** Opening Data excerpts block **
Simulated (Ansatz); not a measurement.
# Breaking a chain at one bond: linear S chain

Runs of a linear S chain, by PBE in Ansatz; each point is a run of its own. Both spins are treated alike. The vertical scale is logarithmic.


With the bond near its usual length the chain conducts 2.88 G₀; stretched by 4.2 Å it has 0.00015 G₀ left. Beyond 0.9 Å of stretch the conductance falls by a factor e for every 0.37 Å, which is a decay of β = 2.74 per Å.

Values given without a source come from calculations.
** Closing Data excerpts block **

* _Assignment_: Begin at the first line of the material and transcribe each line exactly. End with the line containing "Runs of a linear", and give nothing else.

* _Answer space_:
Simulated (Ansatz); not a measurement.
# Breaking a chain at one bond: linear S chain

Runs of a linear S chain, by PBE in Ansatz; each point is a run of its own. Both spins are treated alike. The vertical scale is logarithmic.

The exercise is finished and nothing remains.